## Work item
Nothing in the listing below should change; retype it as is.

## Input data
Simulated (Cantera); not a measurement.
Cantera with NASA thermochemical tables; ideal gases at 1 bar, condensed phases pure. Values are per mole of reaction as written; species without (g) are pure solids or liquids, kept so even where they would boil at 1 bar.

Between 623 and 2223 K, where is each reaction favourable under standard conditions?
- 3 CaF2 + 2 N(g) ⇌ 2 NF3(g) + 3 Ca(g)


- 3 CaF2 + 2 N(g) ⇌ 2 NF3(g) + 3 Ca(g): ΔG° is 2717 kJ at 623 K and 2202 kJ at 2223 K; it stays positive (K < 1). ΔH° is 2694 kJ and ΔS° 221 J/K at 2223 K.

## Task result
Simulated (Cantera); not a measurement.
Cantera with NASA thermochemical tables; ideal gases at 1 bar, condensed phases pure. Values are per mole of reaction as written; species without (g) are pure solids or liquids, kept so even where they would boil at 1 bar.

Between 623 and 2223 K, where is each reaction favourable under standard conditions?
- 3 CaF2 + 2 N(g) ⇌ 2 NF3(g) + 3 Ca(g)


- 3 CaF2 + 2 N(g) ⇌ 2 NF3(g) + 3 Ca(g): ΔG° is 2717 kJ at 623 K and 2202 kJ at 2223 K; it stays positive (K < 1). ΔH° is 2694 kJ and ΔS° 221 J/K at 2223 K.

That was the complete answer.